TASK ITEM >> Exactly the lines from the first line of the listing through the line containing "# Ho2Eu2, PBE" should appear in the output, unchanged.

RECORDED INFORMATION >>
/---
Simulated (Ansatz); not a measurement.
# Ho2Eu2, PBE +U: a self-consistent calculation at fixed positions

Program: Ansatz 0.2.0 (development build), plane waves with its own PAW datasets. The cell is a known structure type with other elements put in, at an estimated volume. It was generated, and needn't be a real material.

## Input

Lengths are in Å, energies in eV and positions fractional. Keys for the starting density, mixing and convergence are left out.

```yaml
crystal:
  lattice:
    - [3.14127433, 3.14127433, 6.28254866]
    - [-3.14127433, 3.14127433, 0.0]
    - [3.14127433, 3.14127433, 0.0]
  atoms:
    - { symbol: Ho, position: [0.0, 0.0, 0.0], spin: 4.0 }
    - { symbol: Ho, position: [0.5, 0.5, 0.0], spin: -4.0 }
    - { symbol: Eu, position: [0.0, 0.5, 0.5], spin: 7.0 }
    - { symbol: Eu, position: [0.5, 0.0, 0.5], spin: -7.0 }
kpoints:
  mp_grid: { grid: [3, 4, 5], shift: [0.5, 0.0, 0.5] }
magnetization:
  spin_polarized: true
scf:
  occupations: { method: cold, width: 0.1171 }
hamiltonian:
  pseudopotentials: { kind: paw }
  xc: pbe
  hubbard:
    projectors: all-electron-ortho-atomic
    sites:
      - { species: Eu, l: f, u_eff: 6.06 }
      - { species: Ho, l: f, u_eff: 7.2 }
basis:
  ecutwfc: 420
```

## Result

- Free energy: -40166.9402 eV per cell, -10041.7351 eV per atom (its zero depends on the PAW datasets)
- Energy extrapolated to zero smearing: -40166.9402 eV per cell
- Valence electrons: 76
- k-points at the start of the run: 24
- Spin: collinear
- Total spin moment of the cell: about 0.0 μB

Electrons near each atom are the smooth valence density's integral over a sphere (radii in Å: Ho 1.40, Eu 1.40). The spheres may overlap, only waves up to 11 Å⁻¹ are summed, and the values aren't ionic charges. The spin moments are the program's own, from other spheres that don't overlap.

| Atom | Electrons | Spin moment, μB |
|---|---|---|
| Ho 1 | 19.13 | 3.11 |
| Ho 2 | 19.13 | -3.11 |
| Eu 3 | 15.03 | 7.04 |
\---

RESPONSE BOX >>
Simulated (Ansatz); not a measurement.
# Ho2Eu2, PBE +U: a self-consistent calculation at fixed positions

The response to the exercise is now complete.